**Brief**
Please reproduce verbatim the lines below, from the first through the one with "Solution. D, tensor".

**Material shown**
= Beginning of Section =
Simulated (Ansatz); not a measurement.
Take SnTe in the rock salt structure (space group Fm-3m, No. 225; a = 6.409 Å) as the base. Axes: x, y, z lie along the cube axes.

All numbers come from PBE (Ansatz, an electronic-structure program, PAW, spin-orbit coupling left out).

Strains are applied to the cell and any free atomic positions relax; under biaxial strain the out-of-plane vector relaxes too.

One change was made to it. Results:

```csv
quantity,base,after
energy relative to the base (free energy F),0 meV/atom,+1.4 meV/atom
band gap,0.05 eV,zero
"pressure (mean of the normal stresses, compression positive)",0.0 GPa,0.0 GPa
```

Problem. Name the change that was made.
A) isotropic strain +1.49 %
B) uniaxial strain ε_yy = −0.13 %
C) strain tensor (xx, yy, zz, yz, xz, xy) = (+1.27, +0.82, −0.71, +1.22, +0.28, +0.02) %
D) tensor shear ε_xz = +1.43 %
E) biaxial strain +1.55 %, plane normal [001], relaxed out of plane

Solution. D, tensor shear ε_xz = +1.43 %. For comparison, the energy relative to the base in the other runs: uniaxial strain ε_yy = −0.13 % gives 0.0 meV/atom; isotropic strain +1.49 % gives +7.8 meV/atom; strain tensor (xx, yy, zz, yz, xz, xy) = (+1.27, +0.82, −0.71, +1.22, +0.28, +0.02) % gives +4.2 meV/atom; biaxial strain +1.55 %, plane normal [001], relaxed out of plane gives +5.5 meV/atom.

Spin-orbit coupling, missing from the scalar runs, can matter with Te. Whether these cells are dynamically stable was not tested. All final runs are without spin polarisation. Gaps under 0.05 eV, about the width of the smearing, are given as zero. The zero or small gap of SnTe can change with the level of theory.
= End of Section =

**Your solution**
Simulated (Ansatz); not a measurement.
Take SnTe in the rock salt structure (space group Fm-3m, No. 225; a = 6.409 Å) as the base. Axes: x, y, z lie along the cube axes.

All numbers come from PBE (Ansatz, an electronic-structure program, PAW, spin-orbit coupling left out).

Strains are applied to the cell and any free atomic positions relax; under biaxial strain the out-of-plane vector relaxes too.

One change was made to it. Results:

```csv
quantity,base,after
energy relative to the base (free energy F),0 meV/atom,+1.4 meV/atom
band gap,0.05 eV,zero
"pressure (mean of the normal stresses, compression positive)",0.0 GPa,0.0 GPa
```

Problem. Name the change that was made.
A) isotropic strain +1.49 %
B) uniaxial strain ε_yy = −0.13 %
C) strain tensor (xx, yy, zz, yz, xz, xy) = (+1.27, +0.82, −0.71, +1.22, +0.28, +0.02) %
D) tensor shear ε_xz = +1.43 %
E) biaxial strain +1.55 %, plane normal [001], relaxed out of plane

Solution. D, tensor shear ε_xz = +1.43 %. For comparison, the energy relative to the base in the other runs: uniaxial strain ε_yy = −0.13 % gives 0.0 meV/atom; isotropic strain +1.49 % gives +7.8 meV/atom; strain tensor (xx, yy, zz, yz, xz, xy) = (+1.27, +0.82, −0.71, +1.22, +0.28, +0.02) % gives +4.2 meV/atom; biaxial strain +1.55 %, plane normal [001], relaxed out of plane gives +5.5 meV/atom.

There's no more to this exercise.